─── Recorded data
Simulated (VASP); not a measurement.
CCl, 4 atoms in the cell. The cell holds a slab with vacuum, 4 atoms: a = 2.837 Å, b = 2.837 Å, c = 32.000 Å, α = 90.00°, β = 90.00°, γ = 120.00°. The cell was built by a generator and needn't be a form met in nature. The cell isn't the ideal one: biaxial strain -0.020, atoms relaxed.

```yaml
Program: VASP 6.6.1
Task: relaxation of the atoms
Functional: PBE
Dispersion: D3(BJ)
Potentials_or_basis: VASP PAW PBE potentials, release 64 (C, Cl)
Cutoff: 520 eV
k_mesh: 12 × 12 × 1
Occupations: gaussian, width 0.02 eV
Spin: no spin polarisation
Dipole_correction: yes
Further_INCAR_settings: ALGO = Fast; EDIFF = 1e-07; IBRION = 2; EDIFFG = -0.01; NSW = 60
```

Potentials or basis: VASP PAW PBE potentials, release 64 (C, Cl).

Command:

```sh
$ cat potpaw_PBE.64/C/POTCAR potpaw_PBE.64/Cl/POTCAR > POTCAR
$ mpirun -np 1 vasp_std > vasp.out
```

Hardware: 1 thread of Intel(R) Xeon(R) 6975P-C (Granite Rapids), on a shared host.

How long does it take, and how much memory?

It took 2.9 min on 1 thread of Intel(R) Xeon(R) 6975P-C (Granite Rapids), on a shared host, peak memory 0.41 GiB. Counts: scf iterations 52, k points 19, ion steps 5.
──────

**Work request**
Write out exactly the lines from the beginning of the material above through the line with "Potentials or basis: VASP", including both and omitting all others.

**Written reply**
Simulated (VASP); not a measurement.
CCl, 4 atoms in the cell. The cell holds a slab with vacuum, 4 atoms: a = 2.837 Å, b = 2.837 Å, c = 32.000 Å, α = 90.00°, β = 90.00°, γ = 120.00°. The cell was built by a generator and needn't be a form met in nature. The cell isn't the ideal one: biaxial strain -0.020, atoms relaxed.

```yaml
Program: VASP 6.6.1
Task: relaxation of the atoms
Functional: PBE
Dispersion: D3(BJ)
Potentials_or_basis: VASP PAW PBE potentials, release 64 (C, Cl)
Cutoff: 520 eV
k_mesh: 12 × 12 × 1
Occupations: gaussian, width 0.02 eV
Spin: no spin polarisation
Dipole_correction: yes
Further_INCAR_settings: ALGO = Fast; EDIFF = 1e-07; IBRION = 2; EDIFFG = -0.01; NSW = 60
```

Potentials or basis: VASP PAW PBE potentials, release 64 (C, Cl).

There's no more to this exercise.